##### Listed entries #####
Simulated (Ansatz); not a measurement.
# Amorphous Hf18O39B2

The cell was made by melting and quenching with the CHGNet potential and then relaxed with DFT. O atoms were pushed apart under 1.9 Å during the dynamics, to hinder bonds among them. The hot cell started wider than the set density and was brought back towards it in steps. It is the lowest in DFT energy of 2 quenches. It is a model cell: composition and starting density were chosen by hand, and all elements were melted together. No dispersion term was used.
#####

*Work request*.
All records are to be written out exactly.

*Exercise result*.
Simulated (Ansatz); not a measurement.
# Amorphous Hf18O39B2

The cell was made by melting and quenching with the CHGNet potential and then relaxed with DFT. O atoms were pushed apart under 1.9 Å during the dynamics, to hinder bonds among them. The hot cell started wider than the set density and was brought back towards it in steps. It is the lowest in DFT energy of 2 quenches. It is a model cell: composition and starting density were chosen by hand, and all elements were melted together. No dispersion term was used.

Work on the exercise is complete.